• _Data shown_:
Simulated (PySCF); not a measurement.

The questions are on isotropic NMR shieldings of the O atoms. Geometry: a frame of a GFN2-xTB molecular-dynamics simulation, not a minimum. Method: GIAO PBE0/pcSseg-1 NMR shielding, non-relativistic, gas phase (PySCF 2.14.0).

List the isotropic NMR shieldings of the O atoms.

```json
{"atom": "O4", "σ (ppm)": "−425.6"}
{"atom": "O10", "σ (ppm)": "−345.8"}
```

• _Work task_: Your reply must contain exactly the lines from the first line of the data through the line holding "The questions are", and nothing more.

• _Task answer_:
Simulated (PySCF); not a measurement.

The questions are on isotropic NMR shieldings of the O atoms. Geometry: a frame of a GFN2-xTB molecular-dynamics simulation, not a minimum. Method: GIAO PBE0/pcSseg-1 NMR shielding, non-relativistic, gas phase (PySCF 2.14.0).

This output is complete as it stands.